- _Exercise_
Below is a block of records; repeat all of them exactly.

- _Available data_
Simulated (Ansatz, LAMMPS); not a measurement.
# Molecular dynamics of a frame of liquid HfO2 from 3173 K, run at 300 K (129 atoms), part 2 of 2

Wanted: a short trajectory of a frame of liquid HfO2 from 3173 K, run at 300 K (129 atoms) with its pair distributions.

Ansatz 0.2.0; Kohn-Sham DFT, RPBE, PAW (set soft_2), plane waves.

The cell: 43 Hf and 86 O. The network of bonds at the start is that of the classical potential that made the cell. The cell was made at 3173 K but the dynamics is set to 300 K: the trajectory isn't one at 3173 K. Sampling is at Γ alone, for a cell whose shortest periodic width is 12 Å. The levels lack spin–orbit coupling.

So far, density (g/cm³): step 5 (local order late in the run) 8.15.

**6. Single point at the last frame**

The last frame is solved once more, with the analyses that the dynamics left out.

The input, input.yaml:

- _Exercise solution_
Simulated (Ansatz, LAMMPS); not a measurement.
# Molecular dynamics of a frame of liquid HfO2 from 3173 K, run at 300 K (129 atoms), part 2 of 2

Wanted: a short trajectory of a frame of liquid HfO2 from 3173 K, run at 300 K (129 atoms) with its pair distributions.

Ansatz 0.2.0; Kohn-Sham DFT, RPBE, PAW (set soft_2), plane waves.

The cell: 43 Hf and 86 O. The network of bonds at the start is that of the classical potential that made the cell. The cell was made at 3173 K but the dynamics is set to 300 K: the trajectory isn't one at 3173 K. Sampling is at Γ alone, for a cell whose shortest periodic width is 12 Å. The levels lack spin–orbit coupling.

So far, density (g/cm³): step 5 (local order late in the run) 8.15.

**6. Single point at the last frame**

The last frame is solved once more, with the analyses that the dynamics left out.

The input, input.yaml:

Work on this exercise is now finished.